* * * * * * * * *
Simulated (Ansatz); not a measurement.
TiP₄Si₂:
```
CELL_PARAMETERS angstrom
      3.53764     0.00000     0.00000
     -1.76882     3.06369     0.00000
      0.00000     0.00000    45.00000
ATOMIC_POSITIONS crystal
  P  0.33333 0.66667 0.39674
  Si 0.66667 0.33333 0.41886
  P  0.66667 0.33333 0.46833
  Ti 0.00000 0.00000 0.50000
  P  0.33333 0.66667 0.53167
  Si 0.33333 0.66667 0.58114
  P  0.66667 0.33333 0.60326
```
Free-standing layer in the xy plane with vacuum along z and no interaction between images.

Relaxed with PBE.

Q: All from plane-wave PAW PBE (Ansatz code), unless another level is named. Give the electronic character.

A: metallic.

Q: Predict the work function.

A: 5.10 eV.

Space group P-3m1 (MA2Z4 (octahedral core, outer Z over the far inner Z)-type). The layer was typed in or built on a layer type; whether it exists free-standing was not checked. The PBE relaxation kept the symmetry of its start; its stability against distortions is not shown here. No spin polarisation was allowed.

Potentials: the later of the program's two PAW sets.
* * * * * * * * *

[TASK ITEM] Exact lines only, please: output the listing from the first line to the line with "Space group P-3m1", both included.

[WRITTEN SOLUTION]
Simulated (Ansatz); not a measurement.
TiP₄Si₂:
```
CELL_PARAMETERS angstrom
      3.53764     0.00000     0.00000
     -1.76882     3.06369     0.00000
      0.00000     0.00000    45.00000
ATOMIC_POSITIONS crystal
  P  0.33333 0.66667 0.39674
  Si 0.66667 0.33333 0.41886
  P  0.66667 0.33333 0.46833
  Ti 0.00000 0.00000 0.50000
  P  0.33333 0.66667 0.53167
  Si 0.33333 0.66667 0.58114
  P  0.66667 0.33333 0.60326
```
Free-standing layer in the xy plane with vacuum along z and no interaction between images.

Relaxed with PBE.

Q: All from plane-wave PAW PBE (Ansatz code), unless another level is named. Give the electronic character.

A: metallic.

Q: Predict the work function.

A: 5.10 eV.

Space group P-3m1 (MA2Z4 (octahedral core, outer Z over the far inner Z)-type). The layer was typed in or built on a layer type; whether it exists free-standing was not checked. The PBE relaxation kept the symmetry of its start; its stability against distortions is not shown here. No spin polarisation was allowed.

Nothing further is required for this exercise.